* EXERCISE: Return every line below exactly as written.

------ DATA UNDER STUDY ------
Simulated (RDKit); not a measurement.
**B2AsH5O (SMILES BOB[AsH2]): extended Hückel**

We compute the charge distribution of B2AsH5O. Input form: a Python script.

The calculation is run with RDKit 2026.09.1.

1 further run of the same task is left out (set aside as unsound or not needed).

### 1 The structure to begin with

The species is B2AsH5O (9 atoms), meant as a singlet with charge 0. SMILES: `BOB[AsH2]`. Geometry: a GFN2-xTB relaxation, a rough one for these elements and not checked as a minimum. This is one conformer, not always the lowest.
------

* RESPONSE AREA:
Simulated (RDKit); not a measurement.
**B2AsH5O (SMILES BOB[AsH2]): extended Hückel**

We compute the charge distribution of B2AsH5O. Input form: a Python script.

The calculation is run with RDKit 2026.09.1.

1 further run of the same task is left out (set aside as unsound or not needed).

### 1 The structure to begin with

The species is B2AsH5O (9 atoms), meant as a singlet with charge 0. SMILES: `BOB[AsH2]`. Geometry: a GFN2-xTB relaxation, a rough one for these elements and not checked as a minimum. This is one conformer, not always the lowest.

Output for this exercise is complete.